= Work item =
Only one stretch of the records below is wanted: the lines from the one holding "the missing entries." through the one holding "A k mesh can". Return it exactly, both ends included.

= Data for analysis =
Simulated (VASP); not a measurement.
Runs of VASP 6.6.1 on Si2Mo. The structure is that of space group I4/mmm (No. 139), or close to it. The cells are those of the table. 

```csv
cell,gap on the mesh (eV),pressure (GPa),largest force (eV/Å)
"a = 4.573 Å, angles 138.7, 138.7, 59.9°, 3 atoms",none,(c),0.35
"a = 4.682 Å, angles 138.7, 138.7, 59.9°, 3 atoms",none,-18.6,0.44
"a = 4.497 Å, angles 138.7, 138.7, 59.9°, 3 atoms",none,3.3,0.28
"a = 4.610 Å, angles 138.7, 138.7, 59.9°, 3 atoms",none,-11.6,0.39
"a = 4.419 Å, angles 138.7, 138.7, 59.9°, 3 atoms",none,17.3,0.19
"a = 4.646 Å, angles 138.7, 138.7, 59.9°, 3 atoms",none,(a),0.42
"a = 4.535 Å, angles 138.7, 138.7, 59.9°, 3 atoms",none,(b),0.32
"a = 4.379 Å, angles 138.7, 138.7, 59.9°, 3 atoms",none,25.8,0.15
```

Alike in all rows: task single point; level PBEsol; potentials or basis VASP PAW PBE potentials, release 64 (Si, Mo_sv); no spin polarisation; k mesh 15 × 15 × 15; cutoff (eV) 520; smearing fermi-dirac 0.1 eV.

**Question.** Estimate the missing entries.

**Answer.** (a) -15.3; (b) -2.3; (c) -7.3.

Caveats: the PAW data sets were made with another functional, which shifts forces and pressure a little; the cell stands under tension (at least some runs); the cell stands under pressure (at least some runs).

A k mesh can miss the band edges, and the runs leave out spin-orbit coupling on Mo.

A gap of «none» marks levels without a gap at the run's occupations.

= Written answer =
**Question.** Estimate the missing entries.

**Answer.** (a) -15.3; (b) -2.3; (c) -7.3.

Caveats: the PAW data sets were made with another functional, which shifts forces and pressure a little; the cell stands under tension (at least some runs); the cell stands under pressure (at least some runs).

A k mesh can miss the band edges, and the runs leave out spin-orbit coupling on Mo.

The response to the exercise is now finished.